Required action: The response should consist of the records that follow, printed exactly.

Given information:
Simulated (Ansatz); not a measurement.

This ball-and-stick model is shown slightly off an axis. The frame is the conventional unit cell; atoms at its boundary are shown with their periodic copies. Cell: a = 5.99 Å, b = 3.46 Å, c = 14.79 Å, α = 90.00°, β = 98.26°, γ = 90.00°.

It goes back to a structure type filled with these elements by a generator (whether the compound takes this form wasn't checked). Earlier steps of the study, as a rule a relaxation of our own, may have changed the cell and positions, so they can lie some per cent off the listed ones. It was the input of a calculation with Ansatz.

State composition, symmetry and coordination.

Task answer:
Simulated (Ansatz); not a measurement.

This ball-and-stick model is shown slightly off an axis. The frame is the conventional unit cell; atoms at its boundary are shown with their periodic copies. Cell: a = 5.99 Å, b = 3.46 Å, c = 14.79 Å, α = 90.00°, β = 98.26°, γ = 90.00°.

It goes back to a structure type filled with these elements by a generator (whether the compound takes this form wasn't checked). Earlier steps of the study, as a rule a relaxation of our own, may have changed the cell and positions, so they can lie some per cent off the listed ones. It was the input of a calculation with Ansatz.

State composition, symmetry and coordination.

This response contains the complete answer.